Segment Start: Recorded information

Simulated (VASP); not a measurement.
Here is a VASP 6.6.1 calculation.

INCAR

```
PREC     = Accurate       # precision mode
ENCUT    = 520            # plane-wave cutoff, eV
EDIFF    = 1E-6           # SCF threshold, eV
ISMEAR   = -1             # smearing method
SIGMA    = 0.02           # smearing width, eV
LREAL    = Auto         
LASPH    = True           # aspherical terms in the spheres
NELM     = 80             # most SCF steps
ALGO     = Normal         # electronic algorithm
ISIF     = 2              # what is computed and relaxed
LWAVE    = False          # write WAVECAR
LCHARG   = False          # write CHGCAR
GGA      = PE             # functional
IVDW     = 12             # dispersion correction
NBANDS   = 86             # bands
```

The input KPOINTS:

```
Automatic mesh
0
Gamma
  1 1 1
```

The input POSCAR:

Segment End: Recorded information

### Required action
Copy out every record again, letter for letter.

### Response area
Simulated (VASP); not a measurement.
Here is a VASP 6.6.1 calculation.

INCAR

```
PREC     = Accurate       # precision mode
ENCUT    = 520            # plane-wave cutoff, eV
EDIFF    = 1E-6           # SCF threshold, eV
ISMEAR   = -1             # smearing method
SIGMA    = 0.02           # smearing width, eV
LREAL    = Auto         
LASPH    = True           # aspherical terms in the spheres
NELM     = 80             # most SCF steps
ALGO     = Normal         # electronic algorithm
ISIF     = 2              # what is computed and relaxed
LWAVE    = False          # write WAVECAR
LCHARG   = False          # write CHGCAR
GGA      = PE             # functional
IVDW     = 12             # dispersion correction
NBANDS   = 86             # bands
```

The input KPOINTS:

```
Automatic mesh
0
Gamma
  1 1 1
```

The input POSCAR:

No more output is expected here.